§ PROVIDED RECORDS
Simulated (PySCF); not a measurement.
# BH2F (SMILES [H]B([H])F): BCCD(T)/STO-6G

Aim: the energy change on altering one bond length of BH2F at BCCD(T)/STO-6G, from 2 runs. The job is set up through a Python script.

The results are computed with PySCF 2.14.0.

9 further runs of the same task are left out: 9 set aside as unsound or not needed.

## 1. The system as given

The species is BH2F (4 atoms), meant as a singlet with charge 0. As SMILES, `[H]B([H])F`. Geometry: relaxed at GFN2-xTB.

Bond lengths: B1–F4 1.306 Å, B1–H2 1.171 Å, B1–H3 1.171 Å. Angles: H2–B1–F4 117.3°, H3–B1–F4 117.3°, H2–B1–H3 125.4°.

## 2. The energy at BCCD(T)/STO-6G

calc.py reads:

§ TASK ITEM
The reply should hold only the lines from the top of the records through the line that has "## 2. The energy at BCCD(T)/STO-6G", each one exact.

§ WORKED SOLUTION
Simulated (PySCF); not a measurement.
# BH2F (SMILES [H]B([H])F): BCCD(T)/STO-6G

Aim: the energy change on altering one bond length of BH2F at BCCD(T)/STO-6G, from 2 runs. The job is set up through a Python script.

The results are computed with PySCF 2.14.0.

9 further runs of the same task are left out: 9 set aside as unsound or not needed.

## 1. The system as given

The species is BH2F (4 atoms), meant as a singlet with charge 0. As SMILES, `[H]B([H])F`. Geometry: relaxed at GFN2-xTB.

Bond lengths: B1–F4 1.306 Å, B1–H2 1.171 Å, B1–H3 1.171 Å. Angles: H2–B1–F4 117.3°, H3–B1–F4 117.3°, H2–B1–H3 125.4°.

## 2. The energy at BCCD(T)/STO-6G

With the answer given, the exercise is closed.